Activity
Return only what lies between the first line of the entries and the line containing "The geometry comes", both lines included.

Recorded data
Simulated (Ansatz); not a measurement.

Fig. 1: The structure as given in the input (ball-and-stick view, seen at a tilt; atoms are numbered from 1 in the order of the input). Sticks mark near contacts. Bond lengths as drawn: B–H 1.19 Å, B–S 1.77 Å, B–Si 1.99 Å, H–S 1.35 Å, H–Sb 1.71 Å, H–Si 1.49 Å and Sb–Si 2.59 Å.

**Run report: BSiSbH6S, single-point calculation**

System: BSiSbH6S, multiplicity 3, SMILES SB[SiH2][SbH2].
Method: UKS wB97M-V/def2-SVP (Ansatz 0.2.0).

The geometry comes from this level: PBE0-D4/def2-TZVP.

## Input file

Written reply
Simulated (Ansatz); not a measurement.

Fig. 1: The structure as given in the input (ball-and-stick view, seen at a tilt; atoms are numbered from 1 in the order of the input). Sticks mark near contacts. Bond lengths as drawn: B–H 1.19 Å, B–S 1.77 Å, B–Si 1.99 Å, H–S 1.35 Å, H–Sb 1.71 Å, H–Si 1.49 Å and Sb–Si 2.59 Å.

**Run report: BSiSbH6S, single-point calculation**

System: BSiSbH6S, multiplicity 3, SMILES SB[SiH2][SbH2].
Method: UKS wB97M-V/def2-SVP (Ansatz 0.2.0).

The geometry comes from this level: PBE0-D4/def2-TZVP.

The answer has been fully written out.